# Work order
Output all of the records exactly as written.

# Raw data
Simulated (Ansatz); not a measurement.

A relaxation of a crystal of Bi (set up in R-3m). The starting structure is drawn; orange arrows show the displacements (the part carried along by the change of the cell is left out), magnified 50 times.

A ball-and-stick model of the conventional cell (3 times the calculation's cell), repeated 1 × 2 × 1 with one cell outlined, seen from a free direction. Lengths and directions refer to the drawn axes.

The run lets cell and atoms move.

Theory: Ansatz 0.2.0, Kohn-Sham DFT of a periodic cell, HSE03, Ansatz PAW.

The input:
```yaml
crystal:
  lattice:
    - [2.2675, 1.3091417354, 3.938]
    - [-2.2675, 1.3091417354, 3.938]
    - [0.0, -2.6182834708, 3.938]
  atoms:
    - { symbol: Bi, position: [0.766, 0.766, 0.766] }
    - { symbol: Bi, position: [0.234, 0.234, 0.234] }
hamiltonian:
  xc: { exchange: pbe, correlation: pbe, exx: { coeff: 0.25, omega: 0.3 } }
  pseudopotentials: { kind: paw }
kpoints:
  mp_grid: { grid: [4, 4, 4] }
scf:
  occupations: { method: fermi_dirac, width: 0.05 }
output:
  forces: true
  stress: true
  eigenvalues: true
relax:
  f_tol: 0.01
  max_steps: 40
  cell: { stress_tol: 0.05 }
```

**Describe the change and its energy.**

# Task answer
Simulated (Ansatz); not a measurement.

A relaxation of a crystal of Bi (set up in R-3m). The starting structure is drawn; orange arrows show the displacements (the part carried along by the change of the cell is left out), magnified 50 times.

A ball-and-stick model of the conventional cell (3 times the calculation's cell), repeated 1 × 2 × 1 with one cell outlined, seen from a free direction. Lengths and directions refer to the drawn axes.

The run lets cell and atoms move.

Theory: Ansatz 0.2.0, Kohn-Sham DFT of a periodic cell, HSE03, Ansatz PAW.

The input:
```yaml
crystal:
  lattice:
    - [2.2675, 1.3091417354, 3.938]
    - [-2.2675, 1.3091417354, 3.938]
    - [0.0, -2.6182834708, 3.938]
  atoms:
    - { symbol: Bi, position: [0.766, 0.766, 0.766] }
    - { symbol: Bi, position: [0.234, 0.234, 0.234] }
hamiltonian:
  xc: { exchange: pbe, correlation: pbe, exx: { coeff: 0.25, omega: 0.3 } }
  pseudopotentials: { kind: paw }
kpoints:
  mp_grid: { grid: [4, 4, 4] }
scf:
  occupations: { method: fermi_dirac, width: 0.05 }
output:
  forces: true
  stress: true
  eigenvalues: true
relax:
  f_tol: 0.01
  max_steps: 40
  cell: { stress_tol: 0.05 }
```

**Describe the change and its energy.**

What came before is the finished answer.